◆ **Work item**:
Your task is to write out exactly the lines of the listing below, from the first down to the line that holds "At BP86/pcSseg-1 (147".

◆ **Dataset content**:
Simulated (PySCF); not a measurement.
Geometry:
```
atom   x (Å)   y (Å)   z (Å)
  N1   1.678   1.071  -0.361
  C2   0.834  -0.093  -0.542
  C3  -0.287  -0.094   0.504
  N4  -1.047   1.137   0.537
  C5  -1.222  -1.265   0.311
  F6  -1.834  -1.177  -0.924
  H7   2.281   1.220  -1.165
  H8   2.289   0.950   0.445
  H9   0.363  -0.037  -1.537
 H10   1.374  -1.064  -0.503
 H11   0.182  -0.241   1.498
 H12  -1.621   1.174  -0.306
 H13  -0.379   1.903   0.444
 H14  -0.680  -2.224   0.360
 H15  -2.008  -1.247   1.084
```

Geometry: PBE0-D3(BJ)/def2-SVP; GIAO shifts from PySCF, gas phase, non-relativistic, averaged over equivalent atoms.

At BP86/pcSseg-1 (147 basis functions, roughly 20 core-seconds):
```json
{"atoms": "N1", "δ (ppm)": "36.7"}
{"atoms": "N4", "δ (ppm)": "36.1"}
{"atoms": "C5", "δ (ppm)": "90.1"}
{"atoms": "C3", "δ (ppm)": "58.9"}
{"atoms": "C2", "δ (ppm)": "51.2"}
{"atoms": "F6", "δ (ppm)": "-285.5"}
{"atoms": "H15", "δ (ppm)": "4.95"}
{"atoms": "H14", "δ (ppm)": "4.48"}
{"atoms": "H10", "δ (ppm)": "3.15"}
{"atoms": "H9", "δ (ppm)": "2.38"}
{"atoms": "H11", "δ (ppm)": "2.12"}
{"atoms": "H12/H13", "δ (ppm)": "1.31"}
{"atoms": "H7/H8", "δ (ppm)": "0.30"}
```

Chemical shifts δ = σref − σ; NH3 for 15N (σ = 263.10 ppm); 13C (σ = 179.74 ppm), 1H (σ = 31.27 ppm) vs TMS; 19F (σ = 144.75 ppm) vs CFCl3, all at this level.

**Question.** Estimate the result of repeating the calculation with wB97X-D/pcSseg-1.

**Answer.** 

◆ **Your response**:
Simulated (PySCF); not a measurement.
Geometry:
```
atom   x (Å)   y (Å)   z (Å)
  N1   1.678   1.071  -0.361
  C2   0.834  -0.093  -0.542
  C3  -0.287  -0.094   0.504
  N4  -1.047   1.137   0.537
  C5  -1.222  -1.265   0.311
  F6  -1.834  -1.177  -0.924
  H7   2.281   1.220  -1.165
  H8   2.289   0.950   0.445
  H9   0.363  -0.037  -1.537
 H10   1.374  -1.064  -0.503
 H11   0.182  -0.241   1.498
 H12  -1.621   1.174  -0.306
 H13  -0.379   1.903   0.444
 H14  -0.680  -2.224   0.360
 H15  -2.008  -1.247   1.084
```

Geometry: PBE0-D3(BJ)/def2-SVP; GIAO shifts from PySCF, gas phase, non-relativistic, averaged over equivalent atoms.

At BP86/pcSseg-1 (147 basis functions, roughly 20 core-seconds):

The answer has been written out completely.